== == ==

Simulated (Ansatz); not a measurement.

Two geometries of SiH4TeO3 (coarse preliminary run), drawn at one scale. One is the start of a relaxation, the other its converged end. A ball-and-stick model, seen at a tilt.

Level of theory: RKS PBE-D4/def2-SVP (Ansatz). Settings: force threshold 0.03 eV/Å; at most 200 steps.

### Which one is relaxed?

== == ==

Of all the entries above, output exactly the lines between the one holding "Two geometries of" and the one holding "Level of theory: RKS", inclusive.

Two geometries of SiH4TeO3 (coarse preliminary run), drawn at one scale. One is the start of a relaxation, the other its converged end. A ball-and-stick model, seen at a tilt.

Level of theory: RKS PBE-D4/def2-SVP (Ansatz). Settings: force threshold 0.03 eV/Å; at most 200 steps.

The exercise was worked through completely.